Assignment
Repeat back the listing below, word for word and in full.

Information provided
-- Opening Marker --

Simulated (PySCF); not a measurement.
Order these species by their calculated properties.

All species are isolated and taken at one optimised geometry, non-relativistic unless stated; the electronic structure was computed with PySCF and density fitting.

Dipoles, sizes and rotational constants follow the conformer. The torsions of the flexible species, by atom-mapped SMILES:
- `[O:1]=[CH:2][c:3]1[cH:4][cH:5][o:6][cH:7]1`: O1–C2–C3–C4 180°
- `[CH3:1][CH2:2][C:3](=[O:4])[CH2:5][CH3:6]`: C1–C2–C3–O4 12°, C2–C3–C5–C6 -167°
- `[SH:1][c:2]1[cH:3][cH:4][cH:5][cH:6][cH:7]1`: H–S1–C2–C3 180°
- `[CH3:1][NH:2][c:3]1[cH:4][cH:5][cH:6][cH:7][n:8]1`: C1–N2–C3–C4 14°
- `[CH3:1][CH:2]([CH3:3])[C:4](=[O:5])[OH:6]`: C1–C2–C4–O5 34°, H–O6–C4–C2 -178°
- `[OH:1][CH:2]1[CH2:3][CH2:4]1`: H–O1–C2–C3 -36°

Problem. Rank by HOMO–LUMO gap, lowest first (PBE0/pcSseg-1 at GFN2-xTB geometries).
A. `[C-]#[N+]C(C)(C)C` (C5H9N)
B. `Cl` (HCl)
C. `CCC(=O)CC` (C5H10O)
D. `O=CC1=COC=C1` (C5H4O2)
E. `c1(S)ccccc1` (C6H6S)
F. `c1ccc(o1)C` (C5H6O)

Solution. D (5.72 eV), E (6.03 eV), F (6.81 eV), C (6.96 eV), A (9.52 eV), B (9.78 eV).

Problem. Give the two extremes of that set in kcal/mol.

-- Closing Marker --

Response
Simulated (PySCF); not a measurement.
Order these species by their calculated properties.

All species are isolated and taken at one optimised geometry, non-relativistic unless stated; the electronic structure was computed with PySCF and density fitting.

Dipoles, sizes and rotational constants follow the conformer. The torsions of the flexible species, by atom-mapped SMILES:
- `[O:1]=[CH:2][c:3]1[cH:4][cH:5][o:6][cH:7]1`: O1–C2–C3–C4 180°
- `[CH3:1][CH2:2][C:3](=[O:4])[CH2:5][CH3:6]`: C1–C2–C3–O4 12°, C2–C3–C5–C6 -167°
- `[SH:1][c:2]1[cH:3][cH:4][cH:5][cH:6][cH:7]1`: H–S1–C2–C3 180°
- `[CH3:1][NH:2][c:3]1[cH:4][cH:5][cH:6][cH:7][n:8]1`: C1–N2–C3–C4 14°
- `[CH3:1][CH:2]([CH3:3])[C:4](=[O:5])[OH:6]`: C1–C2–C4–O5 34°, H–O6–C4–C2 -178°
- `[OH:1][CH:2]1[CH2:3][CH2:4]1`: H–O1–C2–C3 -36°

Problem. Rank by HOMO–LUMO gap, lowest first (PBE0/pcSseg-1 at GFN2-xTB geometries).
A. `[C-]#[N+]C(C)(C)C` (C5H9N)
B. `Cl` (HCl)
C. `CCC(=O)CC` (C5H10O)
D. `O=CC1=COC=C1` (C5H4O2)
E. `c1(S)ccccc1` (C6H6S)
F. `c1ccc(o1)C` (C5H6O)

Solution. D (5.72 eV), E (6.03 eV), F (6.81 eV), C (6.96 eV), A (9.52 eV), B (9.78 eV).

Problem. Give the two extremes of that set in kcal/mol.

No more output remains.